* **ASSIGNMENT**
Print the data that follows exactly as it stands, from its first line through the line containing "4.08 | 3.09 |", and stop there.

* **SUPPLIED INFORMATION**
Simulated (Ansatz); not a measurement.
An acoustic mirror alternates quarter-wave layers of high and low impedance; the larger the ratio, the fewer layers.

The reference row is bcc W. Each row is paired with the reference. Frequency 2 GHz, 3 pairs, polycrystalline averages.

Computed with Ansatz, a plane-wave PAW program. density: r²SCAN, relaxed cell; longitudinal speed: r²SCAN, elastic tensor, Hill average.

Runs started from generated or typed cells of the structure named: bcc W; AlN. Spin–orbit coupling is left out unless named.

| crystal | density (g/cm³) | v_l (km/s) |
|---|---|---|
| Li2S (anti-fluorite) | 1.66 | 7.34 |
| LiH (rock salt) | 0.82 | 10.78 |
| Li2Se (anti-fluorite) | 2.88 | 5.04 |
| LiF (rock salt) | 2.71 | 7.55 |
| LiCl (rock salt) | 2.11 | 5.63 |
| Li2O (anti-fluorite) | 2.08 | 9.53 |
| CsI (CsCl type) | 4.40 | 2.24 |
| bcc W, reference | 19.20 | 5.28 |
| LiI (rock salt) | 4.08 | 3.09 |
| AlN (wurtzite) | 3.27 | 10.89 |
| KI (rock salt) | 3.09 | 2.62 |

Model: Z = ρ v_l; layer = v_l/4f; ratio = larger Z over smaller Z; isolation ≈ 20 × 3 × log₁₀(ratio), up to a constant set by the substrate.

* **WORKED SOLUTION**
Simulated (Ansatz); not a measurement.
An acoustic mirror alternates quarter-wave layers of high and low impedance; the larger the ratio, the fewer layers.

The reference row is bcc W. Each row is paired with the reference. Frequency 2 GHz, 3 pairs, polycrystalline averages.

Computed with Ansatz, a plane-wave PAW program. density: r²SCAN, relaxed cell; longitudinal speed: r²SCAN, elastic tensor, Hill average.

Runs started from generated or typed cells of the structure named: bcc W; AlN. Spin–orbit coupling is left out unless named.

| crystal | density (g/cm³) | v_l (km/s) |
|---|---|---|
| Li2S (anti-fluorite) | 1.66 | 7.34 |
| LiH (rock salt) | 0.82 | 10.78 |
| Li2Se (anti-fluorite) | 2.88 | 5.04 |
| LiF (rock salt) | 2.71 | 7.55 |
| LiCl (rock salt) | 2.11 | 5.63 |
| Li2O (anti-fluorite) | 2.08 | 9.53 |
| CsI (CsCl type) | 4.40 | 2.24 |
| bcc W, reference | 19.20 | 5.28 |
| LiI (rock salt) | 4.08 | 3.09 |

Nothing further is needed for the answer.